→ Assignment: Repeat nothing but the lines below running from the one containing "14 × 14 × 14" to the one containing "Run time: 18". Keep both end lines.

→ Entries shown:
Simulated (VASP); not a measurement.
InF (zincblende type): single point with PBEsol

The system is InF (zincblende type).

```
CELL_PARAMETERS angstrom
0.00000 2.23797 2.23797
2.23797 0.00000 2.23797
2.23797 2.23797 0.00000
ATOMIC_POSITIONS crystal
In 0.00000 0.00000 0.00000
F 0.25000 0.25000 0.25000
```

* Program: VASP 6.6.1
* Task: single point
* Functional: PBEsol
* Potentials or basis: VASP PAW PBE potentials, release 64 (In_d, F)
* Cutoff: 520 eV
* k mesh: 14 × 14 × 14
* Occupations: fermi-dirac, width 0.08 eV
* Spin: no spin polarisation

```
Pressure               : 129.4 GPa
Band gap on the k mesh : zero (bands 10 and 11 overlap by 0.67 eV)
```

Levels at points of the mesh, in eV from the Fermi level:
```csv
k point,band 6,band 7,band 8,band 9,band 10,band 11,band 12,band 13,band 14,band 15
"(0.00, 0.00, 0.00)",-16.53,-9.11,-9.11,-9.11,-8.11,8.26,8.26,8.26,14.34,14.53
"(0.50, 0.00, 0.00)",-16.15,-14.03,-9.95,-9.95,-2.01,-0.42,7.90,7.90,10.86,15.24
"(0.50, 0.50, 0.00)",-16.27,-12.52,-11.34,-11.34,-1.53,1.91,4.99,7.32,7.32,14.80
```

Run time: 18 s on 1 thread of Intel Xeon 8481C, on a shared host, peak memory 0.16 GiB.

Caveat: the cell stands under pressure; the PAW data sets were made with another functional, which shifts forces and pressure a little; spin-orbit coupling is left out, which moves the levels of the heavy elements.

→ Response box:
* k mesh: 14 × 14 × 14
* Occupations: fermi-dirac, width 0.08 eV
* Spin: no spin polarisation

```
Pressure               : 129.4 GPa
Band gap on the k mesh : zero (bands 10 and 11 overlap by 0.67 eV)
```

Levels at points of the mesh, in eV from the Fermi level:
```csv
k point,band 6,band 7,band 8,band 9,band 10,band 11,band 12,band 13,band 14,band 15
"(0.00, 0.00, 0.00)",-16.53,-9.11,-9.11,-9.11,-8.11,8.26,8.26,8.26,14.34,14.53
"(0.50, 0.00, 0.00)",-16.15,-14.03,-9.95,-9.95,-2.01,-0.42,7.90,7.90,10.86,15.24
"(0.50, 0.50, 0.00)",-16.27,-12.52,-11.34,-11.34,-1.53,1.91,4.99,7.32,7.32,14.80
```

Run time: 18 s on 1 thread of Intel Xeon 8481C, on a shared host, peak memory 0.16 GiB.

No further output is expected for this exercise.